#### [STORED DATA]
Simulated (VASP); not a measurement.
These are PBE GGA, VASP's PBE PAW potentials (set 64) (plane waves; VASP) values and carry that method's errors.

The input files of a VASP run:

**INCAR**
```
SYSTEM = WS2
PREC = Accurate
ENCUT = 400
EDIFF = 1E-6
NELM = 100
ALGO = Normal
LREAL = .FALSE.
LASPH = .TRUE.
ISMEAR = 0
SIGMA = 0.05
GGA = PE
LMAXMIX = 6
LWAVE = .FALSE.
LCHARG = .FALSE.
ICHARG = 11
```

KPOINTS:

#### [WORK TASK]
Reproduce the material above in full, exactly.

#### [WRITTEN REPLY]
Simulated (VASP); not a measurement.
These are PBE GGA, VASP's PBE PAW potentials (set 64) (plane waves; VASP) values and carry that method's errors.

The input files of a VASP run:

**INCAR**
```
SYSTEM = WS2
PREC = Accurate
ENCUT = 400
EDIFF = 1E-6
NELM = 100
ALGO = Normal
LREAL = .FALSE.
LASPH = .TRUE.
ISMEAR = 0
SIGMA = 0.05
GGA = PE
LMAXMIX = 6
LWAVE = .FALSE.
LCHARG = .FALSE.
ICHARG = 11
```

KPOINTS:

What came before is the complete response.